* **WORK REQUEST**:
Below are entries. Copy exactly the lines running from the line that holds "Moved along: pawecutdg." to the line that holds "The starting cell", with both ends included.

* **DATASET CONTENT**:
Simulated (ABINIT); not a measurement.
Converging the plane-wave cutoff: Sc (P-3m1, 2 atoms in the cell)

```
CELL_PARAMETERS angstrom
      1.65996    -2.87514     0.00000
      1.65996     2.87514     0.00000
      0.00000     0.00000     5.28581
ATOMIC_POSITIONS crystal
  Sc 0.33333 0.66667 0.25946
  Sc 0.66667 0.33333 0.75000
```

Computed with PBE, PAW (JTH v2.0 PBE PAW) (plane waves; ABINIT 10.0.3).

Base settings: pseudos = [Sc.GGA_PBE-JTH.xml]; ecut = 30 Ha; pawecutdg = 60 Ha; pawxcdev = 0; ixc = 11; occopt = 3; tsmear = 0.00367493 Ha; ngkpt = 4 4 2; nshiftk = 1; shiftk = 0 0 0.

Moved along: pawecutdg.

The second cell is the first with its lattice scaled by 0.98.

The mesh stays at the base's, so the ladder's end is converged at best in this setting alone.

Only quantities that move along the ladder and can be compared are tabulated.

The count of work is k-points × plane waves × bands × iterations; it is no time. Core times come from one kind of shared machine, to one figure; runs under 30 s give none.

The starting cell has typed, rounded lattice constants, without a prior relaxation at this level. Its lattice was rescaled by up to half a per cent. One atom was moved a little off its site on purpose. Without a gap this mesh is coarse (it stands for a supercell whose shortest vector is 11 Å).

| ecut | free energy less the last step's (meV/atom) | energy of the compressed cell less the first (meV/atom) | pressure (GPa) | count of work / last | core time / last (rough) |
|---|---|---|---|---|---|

* **ANSWER BOX**:
Moved along: pawecutdg.

The second cell is the first with its lattice scaled by 0.98.

The mesh stays at the base's, so the ladder's end is converged at best in this setting alone.

Only quantities that move along the ladder and can be compared are tabulated.

The count of work is k-points × plane waves × bands × iterations; it is no time. Core times come from one kind of shared machine, to one figure; runs under 30 s give none.

The starting cell has typed, rounded lattice constants, without a prior relaxation at this level. Its lattice was rescaled by up to half a per cent. One atom was moved a little off its site on purpose. Without a gap this mesh is coarse (it stands for a supercell whose shortest vector is 11 Å).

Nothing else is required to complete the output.